» Work order
Return exactly the span of lines in the following data that opens with the line containing "[Logs are printed" and closes with the line containing "[Hosts, paths, dates, database". Include nothing else.

★ ★ ★

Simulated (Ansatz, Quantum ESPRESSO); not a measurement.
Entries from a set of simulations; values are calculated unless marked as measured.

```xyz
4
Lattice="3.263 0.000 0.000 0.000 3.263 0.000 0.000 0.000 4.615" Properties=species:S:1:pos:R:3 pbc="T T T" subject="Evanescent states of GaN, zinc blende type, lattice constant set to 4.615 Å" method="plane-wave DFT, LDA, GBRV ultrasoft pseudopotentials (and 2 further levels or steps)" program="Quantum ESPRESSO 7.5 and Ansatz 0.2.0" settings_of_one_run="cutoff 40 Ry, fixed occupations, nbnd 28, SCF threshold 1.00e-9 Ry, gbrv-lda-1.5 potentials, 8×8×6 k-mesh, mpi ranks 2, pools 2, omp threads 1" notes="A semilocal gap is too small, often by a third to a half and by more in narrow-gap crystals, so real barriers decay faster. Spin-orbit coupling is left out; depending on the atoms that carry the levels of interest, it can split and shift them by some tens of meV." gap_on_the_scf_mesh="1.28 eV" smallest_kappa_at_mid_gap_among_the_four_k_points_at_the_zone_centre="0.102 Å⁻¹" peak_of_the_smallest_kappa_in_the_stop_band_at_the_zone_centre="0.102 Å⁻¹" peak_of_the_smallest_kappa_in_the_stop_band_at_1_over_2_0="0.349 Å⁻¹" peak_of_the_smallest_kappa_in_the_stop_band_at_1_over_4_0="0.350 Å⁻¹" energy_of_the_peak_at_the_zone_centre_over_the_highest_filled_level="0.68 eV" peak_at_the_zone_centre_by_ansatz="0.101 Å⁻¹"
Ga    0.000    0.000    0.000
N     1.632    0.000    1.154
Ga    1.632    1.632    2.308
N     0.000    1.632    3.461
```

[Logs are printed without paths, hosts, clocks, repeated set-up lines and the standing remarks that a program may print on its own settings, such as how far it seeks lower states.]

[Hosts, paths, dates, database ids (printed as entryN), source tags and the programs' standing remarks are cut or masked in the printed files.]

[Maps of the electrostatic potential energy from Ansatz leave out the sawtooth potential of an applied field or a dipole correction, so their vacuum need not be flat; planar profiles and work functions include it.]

★ ★ ★

» Exercise answer
[Logs are printed without paths, hosts, clocks, repeated set-up lines and the standing remarks that a program may print on its own settings, such as how far it seeks lower states.]

[Hosts, paths, dates, database ids (printed as entryN), source tags and the programs' standing remarks are cut or masked in the printed files.]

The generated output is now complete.